++++++++++++++++++++

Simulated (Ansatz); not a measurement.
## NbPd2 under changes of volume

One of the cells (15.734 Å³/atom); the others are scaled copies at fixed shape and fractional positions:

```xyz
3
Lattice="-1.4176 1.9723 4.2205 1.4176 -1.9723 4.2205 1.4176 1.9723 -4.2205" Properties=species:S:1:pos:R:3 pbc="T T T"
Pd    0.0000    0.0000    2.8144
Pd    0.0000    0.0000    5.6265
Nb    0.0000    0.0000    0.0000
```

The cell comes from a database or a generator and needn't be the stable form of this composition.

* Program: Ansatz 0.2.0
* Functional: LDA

++++++++++++++++++++

§ **Action item**: A word-for-word restatement of all the records is required.

§ **Exercise solution**:
Simulated (Ansatz); not a measurement.
## NbPd2 under changes of volume

One of the cells (15.734 Å³/atom); the others are scaled copies at fixed shape and fractional positions:

```xyz
3
Lattice="-1.4176 1.9723 4.2205 1.4176 -1.9723 4.2205 1.4176 1.9723 -4.2205" Properties=species:S:1:pos:R:3 pbc="T T T"
Pd    0.0000    0.0000    2.8144
Pd    0.0000    0.0000    5.6265
Nb    0.0000    0.0000    0.0000
```

The cell comes from a database or a generator and needn't be the stable form of this composition.

* Program: Ansatz 0.2.0
* Functional: LDA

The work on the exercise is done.